= = = = =

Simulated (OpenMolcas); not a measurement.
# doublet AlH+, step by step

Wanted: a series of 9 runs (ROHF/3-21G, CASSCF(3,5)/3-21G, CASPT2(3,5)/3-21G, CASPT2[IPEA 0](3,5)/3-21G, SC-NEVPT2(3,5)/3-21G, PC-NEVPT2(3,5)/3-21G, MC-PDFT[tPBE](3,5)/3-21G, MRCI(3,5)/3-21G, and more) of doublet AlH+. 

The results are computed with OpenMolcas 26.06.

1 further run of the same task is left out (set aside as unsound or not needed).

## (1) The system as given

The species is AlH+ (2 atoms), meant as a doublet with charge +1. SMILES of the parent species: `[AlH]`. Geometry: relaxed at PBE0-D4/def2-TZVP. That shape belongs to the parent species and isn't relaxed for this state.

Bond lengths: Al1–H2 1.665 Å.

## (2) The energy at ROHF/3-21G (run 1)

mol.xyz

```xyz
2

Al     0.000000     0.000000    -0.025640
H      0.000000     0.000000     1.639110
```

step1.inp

= = = = =

[Brief]: Repeat the listing above in full, word for word.

[Answer section]:
Simulated (OpenMolcas); not a measurement.
# doublet AlH+, step by step

Wanted: a series of 9 runs (ROHF/3-21G, CASSCF(3,5)/3-21G, CASPT2(3,5)/3-21G, CASPT2[IPEA 0](3,5)/3-21G, SC-NEVPT2(3,5)/3-21G, PC-NEVPT2(3,5)/3-21G, MC-PDFT[tPBE](3,5)/3-21G, MRCI(3,5)/3-21G, and more) of doublet AlH+. 

The results are computed with OpenMolcas 26.06.

1 further run of the same task is left out (set aside as unsound or not needed).

## (1) The system as given

The species is AlH+ (2 atoms), meant as a doublet with charge +1. SMILES of the parent species: `[AlH]`. Geometry: relaxed at PBE0-D4/def2-TZVP. That shape belongs to the parent species and isn't relaxed for this state.

Bond lengths: Al1–H2 1.665 Å.

## (2) The energy at ROHF/3-21G (run 1)

mol.xyz

```xyz
2

Al     0.000000     0.000000    -0.025640
H      0.000000     0.000000     1.639110
```

step1.inp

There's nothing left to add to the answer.